# Task item
Beginning with the first line, please return the entries exactly through the line that contains "Predict the relaxed volume.", and leave out all later lines.

# Provided information
- Opening Delimiter -

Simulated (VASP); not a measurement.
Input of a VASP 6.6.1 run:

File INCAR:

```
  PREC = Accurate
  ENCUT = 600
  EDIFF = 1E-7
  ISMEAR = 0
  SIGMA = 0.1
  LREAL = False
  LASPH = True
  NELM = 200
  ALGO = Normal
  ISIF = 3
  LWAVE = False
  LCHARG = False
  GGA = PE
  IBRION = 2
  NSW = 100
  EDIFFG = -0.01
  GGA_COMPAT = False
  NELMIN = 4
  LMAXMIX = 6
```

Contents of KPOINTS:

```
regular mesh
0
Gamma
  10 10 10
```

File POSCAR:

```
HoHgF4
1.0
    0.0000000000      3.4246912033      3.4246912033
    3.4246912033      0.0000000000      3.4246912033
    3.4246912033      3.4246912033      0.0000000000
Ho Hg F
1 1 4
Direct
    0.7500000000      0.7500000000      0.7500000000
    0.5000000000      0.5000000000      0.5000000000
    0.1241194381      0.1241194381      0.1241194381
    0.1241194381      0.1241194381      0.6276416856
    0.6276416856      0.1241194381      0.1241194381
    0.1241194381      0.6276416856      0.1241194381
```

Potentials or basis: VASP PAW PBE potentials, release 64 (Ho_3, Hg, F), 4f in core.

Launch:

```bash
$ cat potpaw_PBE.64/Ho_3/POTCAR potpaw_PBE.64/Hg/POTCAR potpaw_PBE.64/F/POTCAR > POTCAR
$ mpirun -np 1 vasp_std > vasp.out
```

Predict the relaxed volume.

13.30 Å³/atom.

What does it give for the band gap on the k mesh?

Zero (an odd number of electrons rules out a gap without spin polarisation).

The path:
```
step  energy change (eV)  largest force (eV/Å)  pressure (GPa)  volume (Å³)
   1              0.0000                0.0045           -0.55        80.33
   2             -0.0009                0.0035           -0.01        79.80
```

- Closing Delimiter -

# Written response
Simulated (VASP); not a measurement.
Input of a VASP 6.6.1 run:

File INCAR:

```
  PREC = Accurate
  ENCUT = 600
  EDIFF = 1E-7
  ISMEAR = 0
  SIGMA = 0.1
  LREAL = False
  LASPH = True
  NELM = 200
  ALGO = Normal
  ISIF = 3
  LWAVE = False
  LCHARG = False
  GGA = PE
  IBRION = 2
  NSW = 100
  EDIFFG = -0.01
  GGA_COMPAT = False
  NELMIN = 4
  LMAXMIX = 6
```

Contents of KPOINTS:

```
regular mesh
0
Gamma
  10 10 10
```

File POSCAR:

```
HoHgF4
1.0
    0.0000000000      3.4246912033      3.4246912033
    3.4246912033      0.0000000000      3.4246912033
    3.4246912033      3.4246912033      0.0000000000
Ho Hg F
1 1 4
Direct
    0.7500000000      0.7500000000      0.7500000000
    0.5000000000      0.5000000000      0.5000000000
    0.1241194381      0.1241194381      0.1241194381
    0.1241194381      0.1241194381      0.6276416856
    0.6276416856      0.1241194381      0.1241194381
    0.1241194381      0.6276416856      0.1241194381
```

Potentials or basis: VASP PAW PBE potentials, release 64 (Ho_3, Hg, F), 4f in core.

Launch:

```bash
$ cat potpaw_PBE.64/Ho_3/POTCAR potpaw_PBE.64/Hg/POTCAR potpaw_PBE.64/F/POTCAR > POTCAR
$ mpirun -np 1 vasp_std > vasp.out
```

Predict the relaxed volume.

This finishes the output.